# [SOURCE DATA]
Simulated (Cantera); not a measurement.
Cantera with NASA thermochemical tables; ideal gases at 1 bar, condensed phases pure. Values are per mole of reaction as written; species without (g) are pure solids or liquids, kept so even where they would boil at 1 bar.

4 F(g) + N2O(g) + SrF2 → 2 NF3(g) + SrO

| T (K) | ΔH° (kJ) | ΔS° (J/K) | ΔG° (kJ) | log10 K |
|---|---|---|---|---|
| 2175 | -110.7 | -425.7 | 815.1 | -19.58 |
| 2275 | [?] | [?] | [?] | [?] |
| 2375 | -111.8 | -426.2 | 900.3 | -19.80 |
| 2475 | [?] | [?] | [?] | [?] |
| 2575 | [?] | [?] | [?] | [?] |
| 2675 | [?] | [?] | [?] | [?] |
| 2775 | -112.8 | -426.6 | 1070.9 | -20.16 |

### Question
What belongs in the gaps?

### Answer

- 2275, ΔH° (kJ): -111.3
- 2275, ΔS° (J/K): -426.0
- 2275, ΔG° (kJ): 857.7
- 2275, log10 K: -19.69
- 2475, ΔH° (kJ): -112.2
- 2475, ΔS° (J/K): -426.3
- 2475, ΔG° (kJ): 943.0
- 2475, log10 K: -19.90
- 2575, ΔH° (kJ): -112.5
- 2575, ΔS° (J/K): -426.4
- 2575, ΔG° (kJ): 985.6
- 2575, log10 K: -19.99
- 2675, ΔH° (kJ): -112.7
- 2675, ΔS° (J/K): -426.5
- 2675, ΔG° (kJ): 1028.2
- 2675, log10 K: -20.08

# [WORK INSTRUCTION]
Send back exactly, with nothing added, the lines from the first line of the material above through the line holding "- 2675, ΔG° (kJ): 1028.2"; both ends are included.

# [ANSWER SPACE]
Simulated (Cantera); not a measurement.
Cantera with NASA thermochemical tables; ideal gases at 1 bar, condensed phases pure. Values are per mole of reaction as written; species without (g) are pure solids or liquids, kept so even where they would boil at 1 bar.

4 F(g) + N2O(g) + SrF2 → 2 NF3(g) + SrO

| T (K) | ΔH° (kJ) | ΔS° (J/K) | ΔG° (kJ) | log10 K |
|---|---|---|---|---|
| 2175 | -110.7 | -425.7 | 815.1 | -19.58 |
| 2275 | [?] | [?] | [?] | [?] |
| 2375 | -111.8 | -426.2 | 900.3 | -19.80 |
| 2475 | [?] | [?] | [?] | [?] |
| 2575 | [?] | [?] | [?] | [?] |
| 2675 | [?] | [?] | [?] | [?] |
| 2775 | -112.8 | -426.6 | 1070.9 | -20.16 |

### Question
What belongs in the gaps?

### Answer

- 2275, ΔH° (kJ): -111.3
- 2275, ΔS° (J/K): -426.0
- 2275, ΔG° (kJ): 857.7
- 2275, log10 K: -19.69
- 2475, ΔH° (kJ): -112.2
- 2475, ΔS° (J/K): -426.3
- 2475, ΔG° (kJ): 943.0
- 2475, log10 K: -19.90
- 2575, ΔH° (kJ): -112.5
- 2575, ΔS° (J/K): -426.4
- 2575, ΔG° (kJ): 985.6
- 2575, log10 K: -19.99
- 2675, ΔH° (kJ): -112.7
- 2675, ΔS° (J/K): -426.5
- 2675, ΔG° (kJ): 1028.2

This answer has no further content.